▸ Dataset:
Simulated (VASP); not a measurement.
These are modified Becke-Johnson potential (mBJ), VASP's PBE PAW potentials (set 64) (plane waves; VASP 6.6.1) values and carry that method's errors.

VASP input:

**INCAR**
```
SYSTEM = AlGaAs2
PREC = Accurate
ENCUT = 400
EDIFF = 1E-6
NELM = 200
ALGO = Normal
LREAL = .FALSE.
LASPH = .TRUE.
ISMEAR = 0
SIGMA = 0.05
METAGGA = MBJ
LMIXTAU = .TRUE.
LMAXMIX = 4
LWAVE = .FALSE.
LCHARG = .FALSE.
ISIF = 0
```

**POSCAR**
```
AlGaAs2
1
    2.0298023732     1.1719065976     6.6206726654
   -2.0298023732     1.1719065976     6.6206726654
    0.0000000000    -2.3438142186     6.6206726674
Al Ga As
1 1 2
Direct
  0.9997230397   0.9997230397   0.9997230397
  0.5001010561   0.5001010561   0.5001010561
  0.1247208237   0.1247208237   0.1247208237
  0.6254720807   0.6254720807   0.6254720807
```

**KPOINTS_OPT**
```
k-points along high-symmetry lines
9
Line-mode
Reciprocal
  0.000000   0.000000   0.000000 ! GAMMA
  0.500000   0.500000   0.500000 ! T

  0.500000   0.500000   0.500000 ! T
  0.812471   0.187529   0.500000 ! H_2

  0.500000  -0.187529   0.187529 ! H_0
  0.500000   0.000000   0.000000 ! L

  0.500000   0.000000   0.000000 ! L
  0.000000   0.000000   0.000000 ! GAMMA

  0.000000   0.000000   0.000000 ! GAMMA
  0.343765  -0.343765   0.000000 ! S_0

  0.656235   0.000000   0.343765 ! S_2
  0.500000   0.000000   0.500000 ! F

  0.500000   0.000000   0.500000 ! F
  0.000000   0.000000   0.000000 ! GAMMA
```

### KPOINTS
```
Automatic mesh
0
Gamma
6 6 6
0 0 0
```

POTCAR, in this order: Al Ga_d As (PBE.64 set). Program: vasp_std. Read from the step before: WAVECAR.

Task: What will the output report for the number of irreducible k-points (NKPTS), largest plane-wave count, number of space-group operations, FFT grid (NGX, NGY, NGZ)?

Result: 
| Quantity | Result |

▸ Requirement: Starting at the first line of the entries above, please extract each line up to and including the line with "POTCAR, in this", unchanged, and add nothing.

▸ Exercise result:
Simulated (VASP); not a measurement.
These are modified Becke-Johnson potential (mBJ), VASP's PBE PAW potentials (set 64) (plane waves; VASP 6.6.1) values and carry that method's errors.

VASP input:

**INCAR**
```
SYSTEM = AlGaAs2
PREC = Accurate
ENCUT = 400
EDIFF = 1E-6
NELM = 200
ALGO = Normal
LREAL = .FALSE.
LASPH = .TRUE.
ISMEAR = 0
SIGMA = 0.05
METAGGA = MBJ
LMIXTAU = .TRUE.
LMAXMIX = 4
LWAVE = .FALSE.
LCHARG = .FALSE.
ISIF = 0
```

**POSCAR**
```
AlGaAs2
1
    2.0298023732     1.1719065976     6.6206726654
   -2.0298023732     1.1719065976     6.6206726654
    0.0000000000    -2.3438142186     6.6206726674
Al Ga As
1 1 2
Direct
  0.9997230397   0.9997230397   0.9997230397
  0.5001010561   0.5001010561   0.5001010561
  0.1247208237   0.1247208237   0.1247208237
  0.6254720807   0.6254720807   0.6254720807
```

**KPOINTS_OPT**
```
k-points along high-symmetry lines
9
Line-mode
Reciprocal
  0.000000   0.000000   0.000000 ! GAMMA
  0.500000   0.500000   0.500000 ! T

  0.500000   0.500000   0.500000 ! T
  0.812471   0.187529   0.500000 ! H_2

  0.500000  -0.187529   0.187529 ! H_0
  0.500000   0.000000   0.000000 ! L

  0.500000   0.000000   0.000000 ! L
  0.000000   0.000000   0.000000 ! GAMMA

  0.000000   0.000000   0.000000 ! GAMMA
  0.343765  -0.343765   0.000000 ! S_0

  0.656235   0.000000   0.343765 ! S_2
  0.500000   0.000000   0.500000 ! F

  0.500000   0.000000   0.500000 ! F
  0.000000   0.000000   0.000000 ! GAMMA
```

### KPOINTS
```
Automatic mesh
0
Gamma
6 6 6
0 0 0
```

POTCAR, in this order: Al Ga_d As (PBE.64 set). Program: vasp_std. Read from the step before: WAVECAR.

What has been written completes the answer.